Work task:
Begin at the line containing "The results are computed with PySCF 2.14.0." in the entries below and end at the line containing "### Step 1. Starting point"; transcribe that range exactly and nothing outside it.

Recorded data:
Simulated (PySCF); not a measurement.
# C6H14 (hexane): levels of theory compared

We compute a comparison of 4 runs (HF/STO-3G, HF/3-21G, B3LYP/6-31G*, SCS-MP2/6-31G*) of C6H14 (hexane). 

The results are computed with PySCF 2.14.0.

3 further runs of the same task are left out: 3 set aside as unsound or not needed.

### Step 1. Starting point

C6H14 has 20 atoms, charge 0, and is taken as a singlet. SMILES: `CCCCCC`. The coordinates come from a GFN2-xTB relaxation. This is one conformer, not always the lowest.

Expected answer:
The results are computed with PySCF 2.14.0.

3 further runs of the same task are left out: 3 set aside as unsound or not needed.

### Step 1. Starting point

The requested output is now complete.